======== STORED DATA ========
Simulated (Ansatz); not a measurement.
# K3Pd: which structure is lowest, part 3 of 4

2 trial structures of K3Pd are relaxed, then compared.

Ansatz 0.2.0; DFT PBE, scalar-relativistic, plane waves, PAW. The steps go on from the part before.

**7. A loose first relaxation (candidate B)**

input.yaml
========

» REQUIRED ACTION: Print all of the records, leaving each one exactly as it appears above.

» PROBLEM SOLUTION:
Simulated (Ansatz); not a measurement.
# K3Pd: which structure is lowest, part 3 of 4

2 trial structures of K3Pd are relaxed, then compared.

Ansatz 0.2.0; DFT PBE, scalar-relativistic, plane waves, PAW. The steps go on from the part before.

**7. A loose first relaxation (candidate B)**

input.yaml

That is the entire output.